• Brief
Given the records below, would you repeat exactly the lines that begin at the one containing "Set-up: 10 atoms, 9.9" and end at the one containing "- PBEsol, work", inclusive?

• Excerpted data
-- -- --
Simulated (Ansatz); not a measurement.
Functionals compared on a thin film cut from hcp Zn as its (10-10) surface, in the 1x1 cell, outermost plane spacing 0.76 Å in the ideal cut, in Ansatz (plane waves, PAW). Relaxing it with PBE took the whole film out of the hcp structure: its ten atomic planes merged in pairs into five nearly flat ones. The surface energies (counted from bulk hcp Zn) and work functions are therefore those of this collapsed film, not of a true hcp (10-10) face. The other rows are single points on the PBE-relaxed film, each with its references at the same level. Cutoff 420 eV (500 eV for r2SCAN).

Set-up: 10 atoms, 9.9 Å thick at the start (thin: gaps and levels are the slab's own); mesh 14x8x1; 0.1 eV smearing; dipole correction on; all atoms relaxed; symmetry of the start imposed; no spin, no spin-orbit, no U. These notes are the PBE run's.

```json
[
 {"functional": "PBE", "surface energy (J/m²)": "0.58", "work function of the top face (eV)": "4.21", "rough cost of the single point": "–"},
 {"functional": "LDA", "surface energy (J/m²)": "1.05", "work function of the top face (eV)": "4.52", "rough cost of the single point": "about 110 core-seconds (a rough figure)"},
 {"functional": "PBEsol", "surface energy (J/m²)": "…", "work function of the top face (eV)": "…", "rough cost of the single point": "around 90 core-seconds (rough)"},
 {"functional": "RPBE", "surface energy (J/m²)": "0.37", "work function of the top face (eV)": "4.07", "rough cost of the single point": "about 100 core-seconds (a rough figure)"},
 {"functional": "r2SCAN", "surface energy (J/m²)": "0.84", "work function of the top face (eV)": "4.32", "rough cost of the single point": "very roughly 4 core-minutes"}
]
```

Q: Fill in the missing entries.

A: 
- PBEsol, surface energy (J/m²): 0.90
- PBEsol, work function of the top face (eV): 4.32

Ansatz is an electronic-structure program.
-- -- --

• Task output
Set-up: 10 atoms, 9.9 Å thick at the start (thin: gaps and levels are the slab's own); mesh 14x8x1; 0.1 eV smearing; dipole correction on; all atoms relaxed; symmetry of the start imposed; no spin, no spin-orbit, no U. These notes are the PBE run's.

```json
[
 {"functional": "PBE", "surface energy (J/m²)": "0.58", "work function of the top face (eV)": "4.21", "rough cost of the single point": "–"},
 {"functional": "LDA", "surface energy (J/m²)": "1.05", "work function of the top face (eV)": "4.52", "rough cost of the single point": "about 110 core-seconds (a rough figure)"},
 {"functional": "PBEsol", "surface energy (J/m²)": "…", "work function of the top face (eV)": "…", "rough cost of the single point": "around 90 core-seconds (rough)"},
 {"functional": "RPBE", "surface energy (J/m²)": "0.37", "work function of the top face (eV)": "4.07", "rough cost of the single point": "about 100 core-seconds (a rough figure)"},
 {"functional": "r2SCAN", "surface energy (J/m²)": "0.84", "work function of the top face (eV)": "4.32", "rough cost of the single point": "very roughly 4 core-minutes"}
]
```

Q: Fill in the missing entries.

A: 
- PBEsol, surface energy (J/m²): 0.90
- PBEsol, work function of the top face (eV): 4.32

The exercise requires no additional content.